*WORK ITEM*
Quote every line of the material beneath this one.

*SOURCE INFORMATION*
==*==

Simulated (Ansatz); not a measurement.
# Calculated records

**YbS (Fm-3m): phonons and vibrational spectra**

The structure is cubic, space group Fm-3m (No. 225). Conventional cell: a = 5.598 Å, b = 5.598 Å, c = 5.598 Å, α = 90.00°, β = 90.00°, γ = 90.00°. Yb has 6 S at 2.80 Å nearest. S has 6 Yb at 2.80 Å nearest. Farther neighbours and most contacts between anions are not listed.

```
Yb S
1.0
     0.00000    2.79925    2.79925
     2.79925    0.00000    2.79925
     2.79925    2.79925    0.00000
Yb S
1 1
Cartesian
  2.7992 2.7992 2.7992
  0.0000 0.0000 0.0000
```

==*==

*ANSWER BOX*
Simulated (Ansatz); not a measurement.
# Calculated records

**YbS (Fm-3m): phonons and vibrational spectra**

The structure is cubic, space group Fm-3m (No. 225). Conventional cell: a = 5.598 Å, b = 5.598 Å, c = 5.598 Å, α = 90.00°, β = 90.00°, γ = 90.00°. Yb has 6 S at 2.80 Å nearest. S has 6 Yb at 2.80 Å nearest. Farther neighbours and most contacts between anions are not listed.

```
Yb S
1.0
     0.00000    2.79925    2.79925
     2.79925    0.00000    2.79925
     2.79925    2.79925    0.00000
Yb S
1 1
Cartesian
  2.7992 2.7992 2.7992
  0.0000 0.0000 0.0000
```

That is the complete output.